RECORD SET Block Start
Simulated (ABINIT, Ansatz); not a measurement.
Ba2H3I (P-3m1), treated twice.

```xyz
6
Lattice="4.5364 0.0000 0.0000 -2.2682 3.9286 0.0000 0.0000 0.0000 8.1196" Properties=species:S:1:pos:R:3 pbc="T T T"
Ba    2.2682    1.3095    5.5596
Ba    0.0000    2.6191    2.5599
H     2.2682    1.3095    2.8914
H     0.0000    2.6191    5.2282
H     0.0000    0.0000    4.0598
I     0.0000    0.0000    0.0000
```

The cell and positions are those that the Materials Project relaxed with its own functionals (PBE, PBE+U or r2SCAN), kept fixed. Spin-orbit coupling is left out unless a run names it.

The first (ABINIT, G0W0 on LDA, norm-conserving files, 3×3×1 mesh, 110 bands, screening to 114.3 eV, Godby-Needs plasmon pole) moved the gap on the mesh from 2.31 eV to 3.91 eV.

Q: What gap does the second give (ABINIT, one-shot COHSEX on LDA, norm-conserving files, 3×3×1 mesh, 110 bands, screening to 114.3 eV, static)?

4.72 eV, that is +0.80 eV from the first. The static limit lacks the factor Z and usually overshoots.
RECORD SET Block End

= WORK INSTRUCTION =
With the line containing "Q: What gap" as the last one, please set down exactly the lines of the records above from their very first line, and nothing more.

= WRITTEN REPLY =
Simulated (ABINIT, Ansatz); not a measurement.
Ba2H3I (P-3m1), treated twice.

```xyz
6
Lattice="4.5364 0.0000 0.0000 -2.2682 3.9286 0.0000 0.0000 0.0000 8.1196" Properties=species:S:1:pos:R:3 pbc="T T T"
Ba    2.2682    1.3095    5.5596
Ba    0.0000    2.6191    2.5599
H     2.2682    1.3095    2.8914
H     0.0000    2.6191    5.2282
H     0.0000    0.0000    4.0598
I     0.0000    0.0000    0.0000
```

The cell and positions are those that the Materials Project relaxed with its own functionals (PBE, PBE+U or r2SCAN), kept fixed. Spin-orbit coupling is left out unless a run names it.

The first (ABINIT, G0W0 on LDA, norm-conserving files, 3×3×1 mesh, 110 bands, screening to 114.3 eV, Godby-Needs plasmon pole) moved the gap on the mesh from 2.31 eV to 3.91 eV.

Q: What gap does the second give (ABINIT, one-shot COHSEX on LDA, norm-conserving files, 3×3×1 mesh, 110 bands, screening to 114.3 eV, static)?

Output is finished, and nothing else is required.